### WORK ITEM:
Word for word, restate the entries below from their first line through the line that contains "# YbCu2Ga2, a".

### RECORDED INFORMATION:
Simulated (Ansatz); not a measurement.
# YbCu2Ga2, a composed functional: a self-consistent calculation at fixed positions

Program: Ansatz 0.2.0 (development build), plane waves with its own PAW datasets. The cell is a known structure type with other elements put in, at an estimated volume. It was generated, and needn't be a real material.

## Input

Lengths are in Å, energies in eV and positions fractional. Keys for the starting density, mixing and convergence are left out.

### TASK OUTPUT:
Simulated (Ansatz); not a measurement.
# YbCu2Ga2, a composed functional: a self-consistent calculation at fixed positions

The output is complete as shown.